WORK INSTRUCTION » Without changing anything, transcribe all of the entries.

DATA FOR REVIEW »
****
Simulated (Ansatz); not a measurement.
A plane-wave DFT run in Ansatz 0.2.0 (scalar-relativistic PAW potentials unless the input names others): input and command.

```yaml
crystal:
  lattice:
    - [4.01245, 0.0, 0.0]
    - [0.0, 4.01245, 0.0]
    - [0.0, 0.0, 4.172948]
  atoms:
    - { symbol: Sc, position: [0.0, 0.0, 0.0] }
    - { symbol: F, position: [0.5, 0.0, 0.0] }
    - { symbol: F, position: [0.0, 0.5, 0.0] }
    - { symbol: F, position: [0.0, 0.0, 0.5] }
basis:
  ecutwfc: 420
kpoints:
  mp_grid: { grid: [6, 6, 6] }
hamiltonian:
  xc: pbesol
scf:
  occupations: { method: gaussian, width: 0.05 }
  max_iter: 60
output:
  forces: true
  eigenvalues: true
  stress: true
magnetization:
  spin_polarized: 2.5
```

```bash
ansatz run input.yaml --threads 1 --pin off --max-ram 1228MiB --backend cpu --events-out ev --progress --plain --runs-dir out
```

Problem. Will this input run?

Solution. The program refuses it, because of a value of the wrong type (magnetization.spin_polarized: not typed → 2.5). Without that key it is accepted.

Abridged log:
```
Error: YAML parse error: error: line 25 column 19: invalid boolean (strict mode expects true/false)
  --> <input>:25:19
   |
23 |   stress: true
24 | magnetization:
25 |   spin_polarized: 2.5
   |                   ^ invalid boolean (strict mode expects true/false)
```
****

EXERCISE OUTPUT »
Simulated (Ansatz); not a measurement.
A plane-wave DFT run in Ansatz 0.2.0 (scalar-relativistic PAW potentials unless the input names others): input and command.

```yaml
crystal:
  lattice:
    - [4.01245, 0.0, 0.0]
    - [0.0, 4.01245, 0.0]
    - [0.0, 0.0, 4.172948]
  atoms:
    - { symbol: Sc, position: [0.0, 0.0, 0.0] }
    - { symbol: F, position: [0.5, 0.0, 0.0] }
    - { symbol: F, position: [0.0, 0.5, 0.0] }
    - { symbol: F, position: [0.0, 0.0, 0.5] }
basis:
  ecutwfc: 420
kpoints:
  mp_grid: { grid: [6, 6, 6] }
hamiltonian:
  xc: pbesol
scf:
  occupations: { method: gaussian, width: 0.05 }
  max_iter: 60
output:
  forces: true
  eigenvalues: true
  stress: true
magnetization:
  spin_polarized: 2.5
```

```bash
ansatz run input.yaml --threads 1 --pin off --max-ram 1228MiB --backend cpu --events-out ev --progress --plain --runs-dir out
```

Problem. Will this input run?

Solution. The program refuses it, because of a value of the wrong type (magnetization.spin_polarized: not typed → 2.5). Without that key it is accepted.

Abridged log:
```
Error: YAML parse error: error: line 25 column 19: invalid boolean (strict mode expects true/false)
  --> <input>:25:19
   |
23 |   stress: true
24 | magnetization:
25 |   spin_polarized: 2.5
   |                   ^ invalid boolean (strict mode expects true/false)
```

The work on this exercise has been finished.